DATASET EXCERPTS
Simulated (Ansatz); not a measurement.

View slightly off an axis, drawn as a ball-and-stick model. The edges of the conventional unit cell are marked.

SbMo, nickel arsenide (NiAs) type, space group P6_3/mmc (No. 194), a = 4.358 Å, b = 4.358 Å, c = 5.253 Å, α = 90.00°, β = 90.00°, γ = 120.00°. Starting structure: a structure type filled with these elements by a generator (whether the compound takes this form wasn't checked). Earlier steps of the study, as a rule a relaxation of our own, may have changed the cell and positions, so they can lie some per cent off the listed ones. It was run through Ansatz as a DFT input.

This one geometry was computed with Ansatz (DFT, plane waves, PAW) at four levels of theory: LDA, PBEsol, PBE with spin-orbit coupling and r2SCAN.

BRIEF
Repeat each of the entries exactly as written.

EXPECTED ANSWER
Simulated (Ansatz); not a measurement.

View slightly off an axis, drawn as a ball-and-stick model. The edges of the conventional unit cell are marked.

SbMo, nickel arsenide (NiAs) type, space group P6_3/mmc (No. 194), a = 4.358 Å, b = 4.358 Å, c = 5.253 Å, α = 90.00°, β = 90.00°, γ = 120.00°. Starting structure: a structure type filled with these elements by a generator (whether the compound takes this form wasn't checked). Earlier steps of the study, as a rule a relaxation of our own, may have changed the cell and positions, so they can lie some per cent off the listed ones. It was run through Ansatz as a DFT input.

This one geometry was computed with Ansatz (DFT, plane waves, PAW) at four levels of theory: LDA, PBEsol, PBE with spin-orbit coupling and r2SCAN.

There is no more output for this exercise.